ASSIGNMENT: Line by line, transcribe the data shown below.

DATASET CONTENT:
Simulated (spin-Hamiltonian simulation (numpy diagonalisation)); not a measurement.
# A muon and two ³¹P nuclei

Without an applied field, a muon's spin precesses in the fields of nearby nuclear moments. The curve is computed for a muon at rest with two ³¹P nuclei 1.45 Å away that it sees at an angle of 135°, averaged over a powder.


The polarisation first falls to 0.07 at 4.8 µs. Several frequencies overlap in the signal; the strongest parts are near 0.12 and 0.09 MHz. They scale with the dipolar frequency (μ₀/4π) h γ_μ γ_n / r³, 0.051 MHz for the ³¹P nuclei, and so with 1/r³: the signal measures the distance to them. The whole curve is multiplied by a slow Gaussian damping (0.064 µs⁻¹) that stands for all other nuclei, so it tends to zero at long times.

RESPONSE:
Simulated (spin-Hamiltonian simulation (numpy diagonalisation)); not a measurement.
# A muon and two ³¹P nuclei

Without an applied field, a muon's spin precesses in the fields of nearby nuclear moments. The curve is computed for a muon at rest with two ³¹P nuclei 1.45 Å away that it sees at an angle of 135°, averaged over a powder.


The polarisation first falls to 0.07 at 4.8 µs. Several frequencies overlap in the signal; the strongest parts are near 0.12 and 0.09 MHz. They scale with the dipolar frequency (μ₀/4π) h γ_μ γ_n / r³, 0.051 MHz for the ³¹P nuclei, and so with 1/r³: the signal measures the distance to them. The whole curve is multiplied by a slow Gaussian damping (0.064 µs⁻¹) that stands for all other nuclei, so it tends to zero at long times.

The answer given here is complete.